• _Work request_:
Below are entries; print them exactly from the first line through the one containing "Caveat: the cell".

### Provided information

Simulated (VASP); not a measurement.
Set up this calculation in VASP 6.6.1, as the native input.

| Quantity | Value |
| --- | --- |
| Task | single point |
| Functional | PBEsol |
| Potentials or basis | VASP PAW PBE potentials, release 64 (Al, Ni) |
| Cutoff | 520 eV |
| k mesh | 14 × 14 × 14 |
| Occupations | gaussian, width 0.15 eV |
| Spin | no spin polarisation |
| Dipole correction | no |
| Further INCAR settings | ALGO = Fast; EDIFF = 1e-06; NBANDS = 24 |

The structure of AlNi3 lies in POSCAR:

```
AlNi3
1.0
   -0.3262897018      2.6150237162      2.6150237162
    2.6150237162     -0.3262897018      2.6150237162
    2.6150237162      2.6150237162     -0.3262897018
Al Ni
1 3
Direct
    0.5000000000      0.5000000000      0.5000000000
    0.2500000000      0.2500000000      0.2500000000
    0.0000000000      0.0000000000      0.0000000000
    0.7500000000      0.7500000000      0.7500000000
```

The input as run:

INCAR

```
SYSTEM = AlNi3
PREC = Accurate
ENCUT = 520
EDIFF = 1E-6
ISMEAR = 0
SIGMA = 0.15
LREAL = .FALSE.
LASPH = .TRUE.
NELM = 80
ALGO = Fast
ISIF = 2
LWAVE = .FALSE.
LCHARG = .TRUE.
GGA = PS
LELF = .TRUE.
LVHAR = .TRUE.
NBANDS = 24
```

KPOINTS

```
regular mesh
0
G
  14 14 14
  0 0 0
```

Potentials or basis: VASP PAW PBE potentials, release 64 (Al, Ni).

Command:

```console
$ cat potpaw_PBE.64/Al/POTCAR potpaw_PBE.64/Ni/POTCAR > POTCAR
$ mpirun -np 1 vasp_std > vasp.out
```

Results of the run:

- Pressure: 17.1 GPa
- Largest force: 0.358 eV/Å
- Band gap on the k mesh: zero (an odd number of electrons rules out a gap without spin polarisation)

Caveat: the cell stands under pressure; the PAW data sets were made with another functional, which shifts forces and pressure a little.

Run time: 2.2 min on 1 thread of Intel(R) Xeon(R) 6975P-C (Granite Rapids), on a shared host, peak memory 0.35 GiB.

######

• _Task answer_:
Simulated (VASP); not a measurement.
Set up this calculation in VASP 6.6.1, as the native input.

| Quantity | Value |
| --- | --- |
| Task | single point |
| Functional | PBEsol |
| Potentials or basis | VASP PAW PBE potentials, release 64 (Al, Ni) |
| Cutoff | 520 eV |
| k mesh | 14 × 14 × 14 |
| Occupations | gaussian, width 0.15 eV |
| Spin | no spin polarisation |
| Dipole correction | no |
| Further INCAR settings | ALGO = Fast; EDIFF = 1e-06; NBANDS = 24 |

The structure of AlNi3 lies in POSCAR:

```
AlNi3
1.0
   -0.3262897018      2.6150237162      2.6150237162
    2.6150237162     -0.3262897018      2.6150237162
    2.6150237162      2.6150237162     -0.3262897018
Al Ni
1 3
Direct
    0.5000000000      0.5000000000      0.5000000000
    0.2500000000      0.2500000000      0.2500000000
    0.0000000000      0.0000000000      0.0000000000
    0.7500000000      0.7500000000      0.7500000000
```

The input as run:

INCAR

```
SYSTEM = AlNi3
PREC = Accurate
ENCUT = 520
EDIFF = 1E-6
ISMEAR = 0
SIGMA = 0.15
LREAL = .FALSE.
LASPH = .TRUE.
NELM = 80
ALGO = Fast
ISIF = 2
LWAVE = .FALSE.
LCHARG = .TRUE.
GGA = PS
LELF = .TRUE.
LVHAR = .TRUE.
NBANDS = 24
```

KPOINTS

```
regular mesh
0
G
  14 14 14
  0 0 0
```

Potentials or basis: VASP PAW PBE potentials, release 64 (Al, Ni).

Command:

```console
$ cat potpaw_PBE.64/Al/POTCAR potpaw_PBE.64/Ni/POTCAR > POTCAR
$ mpirun -np 1 vasp_std > vasp.out
```

Results of the run:

- Pressure: 17.1 GPa
- Largest force: 0.358 eV/Å
- Band gap on the k mesh: zero (an odd number of electrons rules out a gap without spin polarisation)

Caveat: the cell stands under pressure; the PAW data sets were made with another functional, which shifts forces and pressure a little.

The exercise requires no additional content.